[Start of Attachment]

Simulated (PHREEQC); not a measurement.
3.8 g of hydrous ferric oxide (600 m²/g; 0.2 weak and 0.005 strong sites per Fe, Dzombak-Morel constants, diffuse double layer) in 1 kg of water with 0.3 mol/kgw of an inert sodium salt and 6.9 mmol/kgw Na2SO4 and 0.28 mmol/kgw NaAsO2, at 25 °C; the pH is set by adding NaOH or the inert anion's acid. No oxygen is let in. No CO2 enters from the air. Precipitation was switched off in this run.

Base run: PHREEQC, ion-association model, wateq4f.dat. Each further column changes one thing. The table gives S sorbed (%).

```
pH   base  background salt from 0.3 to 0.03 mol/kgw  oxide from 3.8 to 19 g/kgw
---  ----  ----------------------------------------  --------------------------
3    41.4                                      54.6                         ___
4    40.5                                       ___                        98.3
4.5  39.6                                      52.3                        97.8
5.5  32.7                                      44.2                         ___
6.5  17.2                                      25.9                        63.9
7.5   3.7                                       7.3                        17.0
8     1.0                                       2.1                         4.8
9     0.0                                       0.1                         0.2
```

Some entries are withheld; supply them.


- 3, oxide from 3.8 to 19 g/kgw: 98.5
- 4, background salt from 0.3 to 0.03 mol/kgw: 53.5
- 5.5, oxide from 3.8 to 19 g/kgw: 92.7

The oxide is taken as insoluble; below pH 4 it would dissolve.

[End of Attachment]

# ASSIGNED TASK
Repeat exactly the lines of the listing above, from the one with "- 3, oxide from 3.8 to 19 g/kgw: 98.5" down to the one with "- 5.5, oxide from 3.8 to 19 g/kgw: 92.7"; both of those lines belong in the range.

# EXPECTED ANSWER
- 3, oxide from 3.8 to 19 g/kgw: 98.5
- 4, background salt from 0.3 to 0.03 mol/kgw: 53.5
- 5.5, oxide from 3.8 to 19 g/kgw: 92.7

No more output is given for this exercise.